***
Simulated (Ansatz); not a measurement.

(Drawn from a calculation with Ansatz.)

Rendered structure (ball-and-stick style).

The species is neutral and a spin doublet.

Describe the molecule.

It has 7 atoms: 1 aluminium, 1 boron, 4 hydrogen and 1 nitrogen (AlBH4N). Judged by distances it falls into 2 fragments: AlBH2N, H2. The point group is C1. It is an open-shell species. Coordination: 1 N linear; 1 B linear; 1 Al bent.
***

WORK ORDER:
Reproduce, please, the lines of the material from its first line down to the line containing "Describe the molecule.", keeping both ends and nothing beyond them.

WRITTEN REPLY:
Simulated (Ansatz); not a measurement.

(Drawn from a calculation with Ansatz.)

Rendered structure (ball-and-stick style).

The species is neutral and a spin doublet.

Describe the molecule.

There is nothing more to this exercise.